→ DATA:
※ ※ ※

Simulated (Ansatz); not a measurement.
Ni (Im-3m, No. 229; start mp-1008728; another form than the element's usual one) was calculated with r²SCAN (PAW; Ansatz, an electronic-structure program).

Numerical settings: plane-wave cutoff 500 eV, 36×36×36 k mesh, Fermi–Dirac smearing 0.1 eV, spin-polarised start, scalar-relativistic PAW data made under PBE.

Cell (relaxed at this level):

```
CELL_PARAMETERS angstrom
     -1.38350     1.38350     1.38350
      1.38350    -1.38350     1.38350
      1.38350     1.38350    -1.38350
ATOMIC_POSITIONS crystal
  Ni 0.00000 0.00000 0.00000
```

※ ※ ※

→ BRIEF: Extract all of the data exactly as written.

→ WRITTEN RESPONSE:
Simulated (Ansatz); not a measurement.
Ni (Im-3m, No. 229; start mp-1008728; another form than the element's usual one) was calculated with r²SCAN (PAW; Ansatz, an electronic-structure program).

Numerical settings: plane-wave cutoff 500 eV, 36×36×36 k mesh, Fermi–Dirac smearing 0.1 eV, spin-polarised start, scalar-relativistic PAW data made under PBE.

Cell (relaxed at this level):

```
CELL_PARAMETERS angstrom
     -1.38350     1.38350     1.38350
      1.38350    -1.38350     1.38350
      1.38350     1.38350    -1.38350
ATOMIC_POSITIONS crystal
  Ni 0.00000 0.00000 0.00000
```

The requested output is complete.